» DATA FOR REVIEW
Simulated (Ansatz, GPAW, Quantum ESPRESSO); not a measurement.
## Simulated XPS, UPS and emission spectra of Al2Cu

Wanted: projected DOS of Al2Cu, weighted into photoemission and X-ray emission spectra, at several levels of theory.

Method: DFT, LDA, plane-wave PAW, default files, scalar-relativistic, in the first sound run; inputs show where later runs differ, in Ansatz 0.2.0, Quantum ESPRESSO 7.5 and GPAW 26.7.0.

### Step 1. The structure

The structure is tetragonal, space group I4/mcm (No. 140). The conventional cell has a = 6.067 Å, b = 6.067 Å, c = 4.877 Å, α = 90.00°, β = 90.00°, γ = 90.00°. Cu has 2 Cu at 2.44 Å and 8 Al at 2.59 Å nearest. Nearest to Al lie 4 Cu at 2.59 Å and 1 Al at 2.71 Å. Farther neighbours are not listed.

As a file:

» TASK ITEM
Your answer should be the exact lines above from the one with "### Step 1. The structure" through the one with "The structure is", both included, and nothing besides.

» YOUR SOLUTION
### Step 1. The structure

The structure is tetragonal, space group I4/mcm (No. 140). The conventional cell has a = 6.067 Å, b = 6.067 Å, c = 4.877 Å, α = 90.00°, β = 90.00°, γ = 90.00°. Cu has 2 Cu at 2.44 Å and 8 Al at 2.59 Å nearest. Nearest to Al lie 4 Cu at 2.59 Å and 1 Al at 2.71 Å. Farther neighbours are not listed.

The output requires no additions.